====== Recorded information
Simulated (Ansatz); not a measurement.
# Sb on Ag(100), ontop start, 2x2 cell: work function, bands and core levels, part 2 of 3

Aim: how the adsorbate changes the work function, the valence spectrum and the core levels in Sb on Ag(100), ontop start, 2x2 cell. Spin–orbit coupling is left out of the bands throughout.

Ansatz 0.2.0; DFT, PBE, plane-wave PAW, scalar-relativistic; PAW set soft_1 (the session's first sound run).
============

Exercise
Write the data out in full, matching every line exactly.

Worked solution
Simulated (Ansatz); not a measurement.
# Sb on Ag(100), ontop start, 2x2 cell: work function, bands and core levels, part 2 of 3

Aim: how the adsorbate changes the work function, the valence spectrum and the core levels in Sb on Ag(100), ontop start, 2x2 cell. Spin–orbit coupling is left out of the bands throughout.

Ansatz 0.2.0; DFT, PBE, plane-wave PAW, scalar-relativistic; PAW set soft_1 (the session's first sound run).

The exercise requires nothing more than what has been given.